**Action item:** Print out the entries below with no edits.

☆ ☆ ☆ ☆ ☆ ☆ ☆

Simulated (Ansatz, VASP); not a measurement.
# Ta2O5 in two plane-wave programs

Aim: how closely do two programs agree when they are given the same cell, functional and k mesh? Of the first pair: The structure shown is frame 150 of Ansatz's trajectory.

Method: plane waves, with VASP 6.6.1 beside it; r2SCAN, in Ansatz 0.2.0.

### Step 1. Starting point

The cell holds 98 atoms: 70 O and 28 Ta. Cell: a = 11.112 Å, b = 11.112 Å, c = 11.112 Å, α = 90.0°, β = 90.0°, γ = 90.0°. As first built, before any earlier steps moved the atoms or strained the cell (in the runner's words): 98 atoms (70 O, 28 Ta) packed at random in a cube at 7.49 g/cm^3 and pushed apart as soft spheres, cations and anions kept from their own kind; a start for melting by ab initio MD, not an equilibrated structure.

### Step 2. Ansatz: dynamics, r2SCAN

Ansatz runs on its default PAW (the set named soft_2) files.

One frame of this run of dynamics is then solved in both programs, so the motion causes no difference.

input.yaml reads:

☆ ☆ ☆ ☆ ☆ ☆ ☆

**Exercise answer:**
Simulated (Ansatz, VASP); not a measurement.
# Ta2O5 in two plane-wave programs

Aim: how closely do two programs agree when they are given the same cell, functional and k mesh? Of the first pair: The structure shown is frame 150 of Ansatz's trajectory.

Method: plane waves, with VASP 6.6.1 beside it; r2SCAN, in Ansatz 0.2.0.

### Step 1. Starting point

The cell holds 98 atoms: 70 O and 28 Ta. Cell: a = 11.112 Å, b = 11.112 Å, c = 11.112 Å, α = 90.0°, β = 90.0°, γ = 90.0°. As first built, before any earlier steps moved the atoms or strained the cell (in the runner's words): 98 atoms (70 O, 28 Ta) packed at random in a cube at 7.49 g/cm^3 and pushed apart as soft spheres, cations and anions kept from their own kind; a start for melting by ab initio MD, not an equilibrated structure.

### Step 2. Ansatz: dynamics, r2SCAN

Ansatz runs on its default PAW (the set named soft_2) files.

One frame of this run of dynamics is then solved in both programs, so the motion causes no difference.

input.yaml reads:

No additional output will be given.